-- Records supplied follows --
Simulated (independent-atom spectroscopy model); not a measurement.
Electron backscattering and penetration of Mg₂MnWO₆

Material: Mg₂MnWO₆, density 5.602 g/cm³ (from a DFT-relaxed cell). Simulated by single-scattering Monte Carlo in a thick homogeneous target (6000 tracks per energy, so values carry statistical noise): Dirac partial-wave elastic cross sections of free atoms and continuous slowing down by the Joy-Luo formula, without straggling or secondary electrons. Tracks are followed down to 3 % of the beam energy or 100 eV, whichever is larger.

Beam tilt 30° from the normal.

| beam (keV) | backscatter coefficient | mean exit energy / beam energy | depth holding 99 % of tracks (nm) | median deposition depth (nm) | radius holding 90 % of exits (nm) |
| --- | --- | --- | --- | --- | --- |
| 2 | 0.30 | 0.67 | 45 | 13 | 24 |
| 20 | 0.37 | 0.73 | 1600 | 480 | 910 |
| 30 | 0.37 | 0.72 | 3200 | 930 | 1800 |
-- Records supplied concluded --

Requirement
For every entry in the records above, write an exact copy.

Exercise answer
Simulated (independent-atom spectroscopy model); not a measurement.
Electron backscattering and penetration of Mg₂MnWO₆

Material: Mg₂MnWO₆, density 5.602 g/cm³ (from a DFT-relaxed cell). Simulated by single-scattering Monte Carlo in a thick homogeneous target (6000 tracks per energy, so values carry statistical noise): Dirac partial-wave elastic cross sections of free atoms and continuous slowing down by the Joy-Luo formula, without straggling or secondary electrons. Tracks are followed down to 3 % of the beam energy or 100 eV, whichever is larger.

Beam tilt 30° from the normal.

| beam (keV) | backscatter coefficient | mean exit energy / beam energy | depth holding 99 % of tracks (nm) | median deposition depth (nm) | radius holding 90 % of exits (nm) |
| --- | --- | --- | --- | --- | --- |
| 2 | 0.30 | 0.67 | 45 | 13 | 24 |
| 20 | 0.37 | 0.73 | 1600 | 480 | 910 |
| 30 | 0.37 | 0.72 | 3200 | 930 | 1800 |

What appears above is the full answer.